• **Requirement**: Lines from the line with "GaN: moving N off its site" to the line with "(meV) | F (eV/Å) |" in the entries below, and only those, must be output exactly, with both ends included.

• **Supplied records**:
########

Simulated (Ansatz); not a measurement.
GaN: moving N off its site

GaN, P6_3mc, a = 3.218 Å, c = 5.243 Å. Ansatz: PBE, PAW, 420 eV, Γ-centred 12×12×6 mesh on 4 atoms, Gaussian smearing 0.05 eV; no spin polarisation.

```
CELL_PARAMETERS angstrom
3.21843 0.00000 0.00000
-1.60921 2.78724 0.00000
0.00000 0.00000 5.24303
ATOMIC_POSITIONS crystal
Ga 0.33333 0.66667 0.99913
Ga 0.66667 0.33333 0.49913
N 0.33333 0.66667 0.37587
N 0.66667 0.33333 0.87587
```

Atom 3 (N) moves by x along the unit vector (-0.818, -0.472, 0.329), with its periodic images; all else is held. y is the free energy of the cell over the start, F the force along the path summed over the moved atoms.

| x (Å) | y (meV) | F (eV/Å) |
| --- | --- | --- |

########

• **Response**:
GaN: moving N off its site

GaN, P6_3mc, a = 3.218 Å, c = 5.243 Å. Ansatz: PBE, PAW, 420 eV, Γ-centred 12×12×6 mesh on 4 atoms, Gaussian smearing 0.05 eV; no spin polarisation.

```
CELL_PARAMETERS angstrom
3.21843 0.00000 0.00000
-1.60921 2.78724 0.00000
0.00000 0.00000 5.24303
ATOMIC_POSITIONS crystal
Ga 0.33333 0.66667 0.99913
Ga 0.66667 0.33333 0.49913
N 0.33333 0.66667 0.37587
N 0.66667 0.33333 0.87587
```

Atom 3 (N) moves by x along the unit vector (-0.818, -0.472, 0.329), with its periodic images; all else is held. y is the free energy of the cell over the start, F the force along the path summed over the moved atoms.

| x (Å) | y (meV) | F (eV/Å) |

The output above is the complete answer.